Assignment
The material below contains a line with "Wanted: a geometry optimisation of SnS." and a line with "to begin with**". Copy exactly those two lines and all lines between them.

Recorded information
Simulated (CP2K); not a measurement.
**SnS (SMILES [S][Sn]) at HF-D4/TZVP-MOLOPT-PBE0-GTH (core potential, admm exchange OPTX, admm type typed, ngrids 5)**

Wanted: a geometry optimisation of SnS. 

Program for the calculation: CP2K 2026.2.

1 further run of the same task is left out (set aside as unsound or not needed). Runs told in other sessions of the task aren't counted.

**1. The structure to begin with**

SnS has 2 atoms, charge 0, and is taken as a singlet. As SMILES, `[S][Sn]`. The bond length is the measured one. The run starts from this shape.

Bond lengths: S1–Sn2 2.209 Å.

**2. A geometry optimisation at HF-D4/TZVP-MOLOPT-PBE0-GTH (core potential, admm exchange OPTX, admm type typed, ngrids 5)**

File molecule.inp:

Solution
Wanted: a geometry optimisation of SnS. 

Program for the calculation: CP2K 2026.2.

1 further run of the same task is left out (set aside as unsound or not needed). Runs told in other sessions of the task aren't counted.

**1. The structure to begin with**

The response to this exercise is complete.